#### RECORDS SHOWN

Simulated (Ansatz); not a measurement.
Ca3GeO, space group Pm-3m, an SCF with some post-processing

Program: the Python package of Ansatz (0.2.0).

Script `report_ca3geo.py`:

########

■ TASK ITEM ■
Exact reproduction of the lines from the top of the material through the line where "Program: the Python" appears is required, both boundary lines included, with no other output.

■ WRITTEN ANSWER ■
Simulated (Ansatz); not a measurement.
Ca3GeO, space group Pm-3m, an SCF with some post-processing

Program: the Python package of Ansatz (0.2.0).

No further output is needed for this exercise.